*** Block opens ***

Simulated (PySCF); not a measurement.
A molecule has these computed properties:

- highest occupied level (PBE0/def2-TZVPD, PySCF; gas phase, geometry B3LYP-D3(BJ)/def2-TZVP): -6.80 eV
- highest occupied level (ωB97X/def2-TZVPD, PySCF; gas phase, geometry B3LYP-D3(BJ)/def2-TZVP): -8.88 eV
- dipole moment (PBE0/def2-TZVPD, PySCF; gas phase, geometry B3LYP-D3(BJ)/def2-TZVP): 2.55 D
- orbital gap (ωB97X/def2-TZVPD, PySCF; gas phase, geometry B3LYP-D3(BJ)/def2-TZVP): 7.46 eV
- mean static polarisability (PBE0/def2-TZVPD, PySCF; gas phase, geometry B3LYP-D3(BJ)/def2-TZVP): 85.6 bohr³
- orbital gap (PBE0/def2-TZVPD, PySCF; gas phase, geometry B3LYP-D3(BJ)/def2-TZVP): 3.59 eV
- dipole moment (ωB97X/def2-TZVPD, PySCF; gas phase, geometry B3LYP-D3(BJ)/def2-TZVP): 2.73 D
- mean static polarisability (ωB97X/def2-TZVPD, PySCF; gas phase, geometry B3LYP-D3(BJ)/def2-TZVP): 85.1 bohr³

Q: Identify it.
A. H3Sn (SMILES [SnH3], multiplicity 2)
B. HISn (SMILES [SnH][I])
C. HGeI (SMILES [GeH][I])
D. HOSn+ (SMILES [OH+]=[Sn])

*** Block closes ***

EXERCISE —
All that belongs in the answer is an exact copy of the lines from the start of the records above through the line with "- mean static polarisability (PBE0/def2-TZVPD, PySCF;".

RESPONSE BOX —
Simulated (PySCF); not a measurement.
A molecule has these computed properties:

- highest occupied level (PBE0/def2-TZVPD, PySCF; gas phase, geometry B3LYP-D3(BJ)/def2-TZVP): -6.80 eV
- highest occupied level (ωB97X/def2-TZVPD, PySCF; gas phase, geometry B3LYP-D3(BJ)/def2-TZVP): -8.88 eV
- dipole moment (PBE0/def2-TZVPD, PySCF; gas phase, geometry B3LYP-D3(BJ)/def2-TZVP): 2.55 D
- orbital gap (ωB97X/def2-TZVPD, PySCF; gas phase, geometry B3LYP-D3(BJ)/def2-TZVP): 7.46 eV
- mean static polarisability (PBE0/def2-TZVPD, PySCF; gas phase, geometry B3LYP-D3(BJ)/def2-TZVP): 85.6 bohr³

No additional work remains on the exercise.